### Assignment
The response should consist of the records that follow, printed exactly.

### Record extracts
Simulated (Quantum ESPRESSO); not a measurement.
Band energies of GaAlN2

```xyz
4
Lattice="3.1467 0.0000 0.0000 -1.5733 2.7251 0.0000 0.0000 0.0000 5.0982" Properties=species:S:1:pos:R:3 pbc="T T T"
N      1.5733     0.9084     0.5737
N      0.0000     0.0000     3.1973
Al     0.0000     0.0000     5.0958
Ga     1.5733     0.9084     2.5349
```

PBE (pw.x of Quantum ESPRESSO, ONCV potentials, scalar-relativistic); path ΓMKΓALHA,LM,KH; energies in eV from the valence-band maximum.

### Written response
Simulated (Quantum ESPRESSO); not a measurement.
Band energies of GaAlN2

```xyz
4
Lattice="3.1467 0.0000 0.0000 -1.5733 2.7251 0.0000 0.0000 0.0000 5.0982" Properties=species:S:1:pos:R:3 pbc="T T T"
N      1.5733     0.9084     0.5737
N      0.0000     0.0000     3.1973
Al     0.0000     0.0000     5.0958
Ga     1.5733     0.9084     2.5349
```

PBE (pw.x of Quantum ESPRESSO, ONCV potentials, scalar-relativistic); path ΓMKΓALHA,LM,KH; energies in eV from the valence-band maximum.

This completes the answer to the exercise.